[REQUIRED ACTION] Transcribe the records word for word, beginning with the first line and ending with the line that contains "Hardware: 1 CPU thread, shared host."; include nothing else.

[DATA EXCERPTS]
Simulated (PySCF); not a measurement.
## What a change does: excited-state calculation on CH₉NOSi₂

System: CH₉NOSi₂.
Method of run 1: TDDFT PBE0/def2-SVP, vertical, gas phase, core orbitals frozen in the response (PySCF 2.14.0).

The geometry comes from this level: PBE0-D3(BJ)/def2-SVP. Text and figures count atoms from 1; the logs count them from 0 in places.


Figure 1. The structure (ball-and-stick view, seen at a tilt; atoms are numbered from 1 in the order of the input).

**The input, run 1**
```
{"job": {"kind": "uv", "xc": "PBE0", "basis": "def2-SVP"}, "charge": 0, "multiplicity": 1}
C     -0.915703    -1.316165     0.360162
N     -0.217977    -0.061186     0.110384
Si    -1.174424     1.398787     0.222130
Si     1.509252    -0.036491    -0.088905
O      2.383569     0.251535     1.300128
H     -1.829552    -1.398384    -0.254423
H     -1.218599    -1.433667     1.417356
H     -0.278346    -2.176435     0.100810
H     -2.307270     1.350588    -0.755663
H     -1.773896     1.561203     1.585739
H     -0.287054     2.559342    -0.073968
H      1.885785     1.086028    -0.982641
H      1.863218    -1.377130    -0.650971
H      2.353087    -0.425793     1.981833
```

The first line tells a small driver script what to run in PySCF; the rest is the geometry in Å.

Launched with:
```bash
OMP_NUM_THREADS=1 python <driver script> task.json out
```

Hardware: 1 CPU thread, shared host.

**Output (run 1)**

[TASK RESPONSE]
Simulated (PySCF); not a measurement.
## What a change does: excited-state calculation on CH₉NOSi₂

System: CH₉NOSi₂.
Method of run 1: TDDFT PBE0/def2-SVP, vertical, gas phase, core orbitals frozen in the response (PySCF 2.14.0).

The geometry comes from this level: PBE0-D3(BJ)/def2-SVP. Text and figures count atoms from 1; the logs count them from 0 in places.


Figure 1. The structure (ball-and-stick view, seen at a tilt; atoms are numbered from 1 in the order of the input).

**The input, run 1**
```
{"job": {"kind": "uv", "xc": "PBE0", "basis": "def2-SVP"}, "charge": 0, "multiplicity": 1}
C     -0.915703    -1.316165     0.360162
N     -0.217977    -0.061186     0.110384
Si    -1.174424     1.398787     0.222130
Si     1.509252    -0.036491    -0.088905
O      2.383569     0.251535     1.300128
H     -1.829552    -1.398384    -0.254423
H     -1.218599    -1.433667     1.417356
H     -0.278346    -2.176435     0.100810
H     -2.307270     1.350588    -0.755663
H     -1.773896     1.561203     1.585739
H     -0.287054     2.559342    -0.073968
H      1.885785     1.086028    -0.982641
H      1.863218    -1.377130    -0.650971
H      2.353087    -0.425793     1.981833
```

The first line tells a small driver script what to run in PySCF; the rest is the geometry in Å.

Launched with:
```bash
OMP_NUM_THREADS=1 python <driver script> task.json out
```

Hardware: 1 CPU thread, shared host.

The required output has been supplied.